■ WORK ITEM: Should any entry look odd, write it out exactly anyway, along with all the rest.

··· EXCERPTED RECORDS ···

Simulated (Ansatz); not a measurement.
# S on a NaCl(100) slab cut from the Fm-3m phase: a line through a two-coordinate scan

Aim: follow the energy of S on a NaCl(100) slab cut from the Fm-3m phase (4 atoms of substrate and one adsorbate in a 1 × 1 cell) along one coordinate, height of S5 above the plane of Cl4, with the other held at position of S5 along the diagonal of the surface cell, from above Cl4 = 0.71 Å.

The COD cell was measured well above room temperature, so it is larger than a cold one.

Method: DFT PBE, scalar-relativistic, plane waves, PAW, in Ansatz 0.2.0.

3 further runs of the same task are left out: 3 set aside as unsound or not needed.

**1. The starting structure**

···

■ ANSWER BOX:
Simulated (Ansatz); not a measurement.
# S on a NaCl(100) slab cut from the Fm-3m phase: a line through a two-coordinate scan

Aim: follow the energy of S on a NaCl(100) slab cut from the Fm-3m phase (4 atoms of substrate and one adsorbate in a 1 × 1 cell) along one coordinate, height of S5 above the plane of Cl4, with the other held at position of S5 along the diagonal of the surface cell, from above Cl4 = 0.71 Å.

The COD cell was measured well above room temperature, so it is larger than a cold one.

Method: DFT PBE, scalar-relativistic, plane waves, PAW, in Ansatz 0.2.0.

3 further runs of the same task are left out: 3 set aside as unsound or not needed.

**1. The starting structure**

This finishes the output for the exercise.